========

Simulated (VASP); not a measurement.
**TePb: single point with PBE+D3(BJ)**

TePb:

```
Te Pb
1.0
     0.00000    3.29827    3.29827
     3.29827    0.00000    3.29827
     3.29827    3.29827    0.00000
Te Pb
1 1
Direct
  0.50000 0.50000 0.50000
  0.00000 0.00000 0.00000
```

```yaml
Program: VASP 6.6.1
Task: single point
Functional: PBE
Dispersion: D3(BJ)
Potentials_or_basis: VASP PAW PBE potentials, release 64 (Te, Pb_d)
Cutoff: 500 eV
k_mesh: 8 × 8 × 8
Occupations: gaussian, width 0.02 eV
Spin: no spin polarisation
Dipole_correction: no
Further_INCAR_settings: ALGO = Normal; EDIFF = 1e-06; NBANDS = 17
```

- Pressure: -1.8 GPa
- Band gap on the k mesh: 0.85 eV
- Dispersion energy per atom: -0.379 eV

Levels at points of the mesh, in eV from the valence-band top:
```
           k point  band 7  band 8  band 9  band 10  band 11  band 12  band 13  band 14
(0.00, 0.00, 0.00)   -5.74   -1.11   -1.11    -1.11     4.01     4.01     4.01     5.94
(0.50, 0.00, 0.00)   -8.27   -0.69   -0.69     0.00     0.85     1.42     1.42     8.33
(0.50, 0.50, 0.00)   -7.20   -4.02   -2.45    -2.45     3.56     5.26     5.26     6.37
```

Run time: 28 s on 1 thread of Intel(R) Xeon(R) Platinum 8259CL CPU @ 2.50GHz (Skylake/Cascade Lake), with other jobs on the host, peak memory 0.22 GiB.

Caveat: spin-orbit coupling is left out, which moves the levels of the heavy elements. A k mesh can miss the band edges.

========

- Exercise
Once you find the line containing "- Band gap on the k mesh: 0.85 eV", stop: reproduce exactly that line and every line of the data before it, and nothing else.

- Written solution
Simulated (VASP); not a measurement.
**TePb: single point with PBE+D3(BJ)**

TePb:

```
Te Pb
1.0
     0.00000    3.29827    3.29827
     3.29827    0.00000    3.29827
     3.29827    3.29827    0.00000
Te Pb
1 1
Direct
  0.50000 0.50000 0.50000
  0.00000 0.00000 0.00000
```

```yaml
Program: VASP 6.6.1
Task: single point
Functional: PBE
Dispersion: D3(BJ)
Potentials_or_basis: VASP PAW PBE potentials, release 64 (Te, Pb_d)
Cutoff: 500 eV
k_mesh: 8 × 8 × 8
Occupations: gaussian, width 0.02 eV
Spin: no spin polarisation
Dipole_correction: no
Further_INCAR_settings: ALGO = Normal; EDIFF = 1e-06; NBANDS = 17
```

- Pressure: -1.8 GPa
- Band gap on the k mesh: 0.85 eV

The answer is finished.